= = = = = = =
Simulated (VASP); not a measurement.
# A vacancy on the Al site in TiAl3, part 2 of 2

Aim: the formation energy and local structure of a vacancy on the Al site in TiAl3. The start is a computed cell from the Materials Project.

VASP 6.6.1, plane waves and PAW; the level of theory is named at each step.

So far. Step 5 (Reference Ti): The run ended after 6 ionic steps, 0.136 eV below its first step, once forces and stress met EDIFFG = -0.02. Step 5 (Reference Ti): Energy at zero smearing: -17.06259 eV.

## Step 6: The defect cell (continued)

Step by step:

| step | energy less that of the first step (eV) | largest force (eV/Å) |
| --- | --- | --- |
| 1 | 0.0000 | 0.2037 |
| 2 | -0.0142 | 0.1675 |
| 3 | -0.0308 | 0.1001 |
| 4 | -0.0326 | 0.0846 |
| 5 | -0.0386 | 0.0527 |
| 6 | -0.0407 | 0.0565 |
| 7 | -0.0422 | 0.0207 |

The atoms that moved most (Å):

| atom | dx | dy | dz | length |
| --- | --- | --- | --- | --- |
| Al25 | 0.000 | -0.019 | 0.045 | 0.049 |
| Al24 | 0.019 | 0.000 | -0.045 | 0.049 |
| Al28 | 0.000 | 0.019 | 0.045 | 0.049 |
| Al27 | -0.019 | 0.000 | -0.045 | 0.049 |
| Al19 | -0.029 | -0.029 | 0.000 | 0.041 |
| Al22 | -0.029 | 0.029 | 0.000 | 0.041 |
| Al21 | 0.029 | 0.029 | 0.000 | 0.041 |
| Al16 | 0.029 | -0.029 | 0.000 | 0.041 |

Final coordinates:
= = = = = = =

● **BRIEF**
From the records above, print only the lines between the one holding "-0.0142 | 0.1675 |" and the one holding "-0.029 | 0.029 | 0.000 | 0.041 |", inclusive, exactly as they stand.

● **WRITTEN REPLY**
| 2 | -0.0142 | 0.1675 |
| 3 | -0.0308 | 0.1001 |
| 4 | -0.0326 | 0.0846 |
| 5 | -0.0386 | 0.0527 |
| 6 | -0.0407 | 0.0565 |
| 7 | -0.0422 | 0.0207 |

The atoms that moved most (Å):

| atom | dx | dy | dz | length |
| --- | --- | --- | --- | --- |
| Al25 | 0.000 | -0.019 | 0.045 | 0.049 |
| Al24 | 0.019 | 0.000 | -0.045 | 0.049 |
| Al28 | 0.000 | 0.019 | 0.045 | 0.049 |
| Al27 | -0.019 | 0.000 | -0.045 | 0.049 |
| Al19 | -0.029 | -0.029 | 0.000 | 0.041 |
| Al22 | -0.029 | 0.029 | 0.000 | 0.041 |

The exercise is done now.